WORK REQUEST: Word for word, restate the lines from the start of the data below through the line containing "OSZICAR of a".

EXTRACTED DATA:
<<<<

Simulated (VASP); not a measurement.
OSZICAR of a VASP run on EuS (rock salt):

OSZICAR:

>>>>

RESPONSE BOX:
Simulated (VASP); not a measurement.
OSZICAR of a VASP run on EuS (rock salt):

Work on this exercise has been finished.